#####

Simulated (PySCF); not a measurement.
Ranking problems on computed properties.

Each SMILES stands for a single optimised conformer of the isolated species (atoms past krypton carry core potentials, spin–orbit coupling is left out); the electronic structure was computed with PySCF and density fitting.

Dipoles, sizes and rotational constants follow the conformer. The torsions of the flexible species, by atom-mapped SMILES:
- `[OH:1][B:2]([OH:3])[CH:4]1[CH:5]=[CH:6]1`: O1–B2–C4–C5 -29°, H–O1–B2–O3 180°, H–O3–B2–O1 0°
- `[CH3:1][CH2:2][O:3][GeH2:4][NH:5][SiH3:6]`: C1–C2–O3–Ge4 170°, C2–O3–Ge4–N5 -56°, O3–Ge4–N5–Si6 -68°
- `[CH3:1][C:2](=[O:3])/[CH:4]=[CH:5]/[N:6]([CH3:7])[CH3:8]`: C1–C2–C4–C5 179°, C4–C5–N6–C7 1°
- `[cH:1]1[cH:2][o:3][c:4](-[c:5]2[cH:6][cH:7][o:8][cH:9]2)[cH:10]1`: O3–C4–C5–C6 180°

#####

- Work item
Please print the whole of the material verbatim.

- Exercise answer
Simulated (PySCF); not a measurement.
Ranking problems on computed properties.

Each SMILES stands for a single optimised conformer of the isolated species (atoms past krypton carry core potentials, spin–orbit coupling is left out); the electronic structure was computed with PySCF and density fitting.

Dipoles, sizes and rotational constants follow the conformer. The torsions of the flexible species, by atom-mapped SMILES:
- `[OH:1][B:2]([OH:3])[CH:4]1[CH:5]=[CH:6]1`: O1–B2–C4–C5 -29°, H–O1–B2–O3 180°, H–O3–B2–O1 0°
- `[CH3:1][CH2:2][O:3][GeH2:4][NH:5][SiH3:6]`: C1–C2–O3–Ge4 170°, C2–O3–Ge4–N5 -56°, O3–Ge4–N5–Si6 -68°
- `[CH3:1][C:2](=[O:3])/[CH:4]=[CH:5]/[N:6]([CH3:7])[CH3:8]`: C1–C2–C4–C5 179°, C4–C5–N6–C7 1°
- `[cH:1]1[cH:2][o:3][c:4](-[c:5]2[cH:6][cH:7][o:8][cH:9]2)[cH:10]1`: O3–C4–C5–C6 180°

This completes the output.